========================================

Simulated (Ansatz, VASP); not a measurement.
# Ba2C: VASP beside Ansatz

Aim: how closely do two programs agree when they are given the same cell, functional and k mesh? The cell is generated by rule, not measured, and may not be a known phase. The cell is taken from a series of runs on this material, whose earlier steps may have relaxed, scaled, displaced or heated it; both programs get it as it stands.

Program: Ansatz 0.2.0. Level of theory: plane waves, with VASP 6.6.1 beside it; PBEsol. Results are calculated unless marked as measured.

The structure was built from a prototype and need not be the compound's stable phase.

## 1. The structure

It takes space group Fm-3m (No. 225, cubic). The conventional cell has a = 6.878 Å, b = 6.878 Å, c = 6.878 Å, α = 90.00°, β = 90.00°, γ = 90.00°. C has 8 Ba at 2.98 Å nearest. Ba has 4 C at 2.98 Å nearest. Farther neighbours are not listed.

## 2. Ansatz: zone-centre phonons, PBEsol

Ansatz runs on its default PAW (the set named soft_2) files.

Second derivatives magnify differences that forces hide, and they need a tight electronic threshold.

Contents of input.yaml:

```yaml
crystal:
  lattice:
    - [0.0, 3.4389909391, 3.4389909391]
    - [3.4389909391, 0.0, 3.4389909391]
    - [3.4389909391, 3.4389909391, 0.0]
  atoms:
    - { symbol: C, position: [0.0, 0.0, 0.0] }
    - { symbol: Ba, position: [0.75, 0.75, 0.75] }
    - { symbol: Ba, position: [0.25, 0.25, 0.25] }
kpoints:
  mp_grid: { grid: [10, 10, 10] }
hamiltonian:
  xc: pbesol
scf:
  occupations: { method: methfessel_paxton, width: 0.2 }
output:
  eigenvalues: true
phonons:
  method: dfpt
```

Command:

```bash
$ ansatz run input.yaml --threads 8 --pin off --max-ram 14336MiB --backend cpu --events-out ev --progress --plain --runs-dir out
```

========================================

■ WORK ITEM
Repeat exactly, and only, the run of lines from the start of the material above through the line that holds "Aim: how closely".

■ EXERCISE SOLUTION
Simulated (Ansatz, VASP); not a measurement.
# Ba2C: VASP beside Ansatz

Aim: how closely do two programs agree when they are given the same cell, functional and k mesh? The cell is generated by rule, not measured, and may not be a known phase. The cell is taken from a series of runs on this material, whose earlier steps may have relaxed, scaled, displaced or heated it; both programs get it as it stands.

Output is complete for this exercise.